PROVIDED MATERIAL -
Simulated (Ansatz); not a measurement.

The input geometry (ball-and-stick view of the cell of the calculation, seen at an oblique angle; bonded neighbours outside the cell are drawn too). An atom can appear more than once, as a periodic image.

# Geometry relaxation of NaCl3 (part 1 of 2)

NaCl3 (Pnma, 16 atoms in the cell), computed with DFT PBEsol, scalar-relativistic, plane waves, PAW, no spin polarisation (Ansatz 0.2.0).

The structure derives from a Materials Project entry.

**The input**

REQUIRED ACTION -
All of the entries must be written out exactly as they stand.

TASK SOLUTION -
Simulated (Ansatz); not a measurement.

The input geometry (ball-and-stick view of the cell of the calculation, seen at an oblique angle; bonded neighbours outside the cell are drawn too). An atom can appear more than once, as a periodic image.

# Geometry relaxation of NaCl3 (part 1 of 2)

NaCl3 (Pnma, 16 atoms in the cell), computed with DFT PBEsol, scalar-relativistic, plane waves, PAW, no spin polarisation (Ansatz 0.2.0).

The structure derives from a Materials Project entry.

**The input**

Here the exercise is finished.